## Records shown
════════

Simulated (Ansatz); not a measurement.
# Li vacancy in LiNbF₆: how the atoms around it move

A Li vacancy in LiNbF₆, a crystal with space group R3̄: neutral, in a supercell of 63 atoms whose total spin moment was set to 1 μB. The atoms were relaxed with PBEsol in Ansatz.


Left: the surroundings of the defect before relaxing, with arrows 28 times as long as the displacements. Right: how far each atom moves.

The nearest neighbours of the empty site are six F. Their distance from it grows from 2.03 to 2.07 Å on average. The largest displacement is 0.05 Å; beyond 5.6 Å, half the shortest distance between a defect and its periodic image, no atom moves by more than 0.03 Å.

════════

## Required action
Extract the entries above verbatim.

## Task solution
Simulated (Ansatz); not a measurement.
# Li vacancy in LiNbF₆: how the atoms around it move

A Li vacancy in LiNbF₆, a crystal with space group R3̄: neutral, in a supercell of 63 atoms whose total spin moment was set to 1 μB. The atoms were relaxed with PBEsol in Ansatz.


Left: the surroundings of the defect before relaxing, with arrows 28 times as long as the displacements. Right: how far each atom moves.

The nearest neighbours of the empty site are six F. Their distance from it grows from 2.03 to 2.07 Å on average. The largest displacement is 0.05 Å; beyond 5.6 Å, half the shortest distance between a defect and its periodic image, no atom moves by more than 0.03 Å.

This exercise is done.